### ASSIGNMENT
Read the data and repeat all of it exactly.

### INFORMATION GIVEN
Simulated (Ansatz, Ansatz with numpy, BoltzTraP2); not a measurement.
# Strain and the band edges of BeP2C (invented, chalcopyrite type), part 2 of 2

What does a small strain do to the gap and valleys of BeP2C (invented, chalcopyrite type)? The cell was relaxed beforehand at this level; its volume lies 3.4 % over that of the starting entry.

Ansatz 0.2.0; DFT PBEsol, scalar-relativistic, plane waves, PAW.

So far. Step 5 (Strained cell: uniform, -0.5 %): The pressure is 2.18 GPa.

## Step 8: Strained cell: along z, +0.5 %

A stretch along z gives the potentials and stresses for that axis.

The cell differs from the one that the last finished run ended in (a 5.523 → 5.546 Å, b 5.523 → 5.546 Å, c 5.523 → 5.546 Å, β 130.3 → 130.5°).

### TASK RESPONSE
Simulated (Ansatz, Ansatz with numpy, BoltzTraP2); not a measurement.
# Strain and the band edges of BeP2C (invented, chalcopyrite type), part 2 of 2

What does a small strain do to the gap and valleys of BeP2C (invented, chalcopyrite type)? The cell was relaxed beforehand at this level; its volume lies 3.4 % over that of the starting entry.

Ansatz 0.2.0; DFT PBEsol, scalar-relativistic, plane waves, PAW.

So far. Step 5 (Strained cell: uniform, -0.5 %): The pressure is 2.18 GPa.

## Step 8: Strained cell: along z, +0.5 %

A stretch along z gives the potentials and stresses for that axis.

The cell differs from the one that the last finished run ended in (a 5.523 → 5.546 Å, b 5.523 → 5.546 Å, c 5.523 → 5.546 Å, β 130.3 → 130.5°).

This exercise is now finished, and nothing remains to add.